Only those lines in the data below from the line containing "### 1. Set-up" through the line containing "The structure is", both included, should be restated word for word.

▼

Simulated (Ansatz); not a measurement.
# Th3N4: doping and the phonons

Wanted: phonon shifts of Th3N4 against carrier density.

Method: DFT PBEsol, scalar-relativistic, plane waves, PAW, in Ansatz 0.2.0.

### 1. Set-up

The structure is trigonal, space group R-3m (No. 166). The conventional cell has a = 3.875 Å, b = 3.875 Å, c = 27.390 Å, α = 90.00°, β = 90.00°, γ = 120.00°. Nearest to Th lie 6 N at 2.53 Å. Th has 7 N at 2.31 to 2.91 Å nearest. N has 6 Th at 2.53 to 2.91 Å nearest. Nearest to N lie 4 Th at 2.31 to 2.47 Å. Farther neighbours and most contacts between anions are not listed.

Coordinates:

▲

▶ Exercise answer:
### 1. Set-up

The structure is trigonal, space group R-3m (No. 166). The conventional cell has a = 3.875 Å, b = 3.875 Å, c = 27.390 Å, α = 90.00°, β = 90.00°, γ = 120.00°. Nearest to Th lie 6 N at 2.53 Å. Th has 7 N at 2.31 to 2.91 Å nearest. N has 6 Th at 2.53 to 2.91 Å nearest. Nearest to N lie 4 Th at 2.31 to 2.47 Å. Farther neighbours and most contacts between anions are not listed.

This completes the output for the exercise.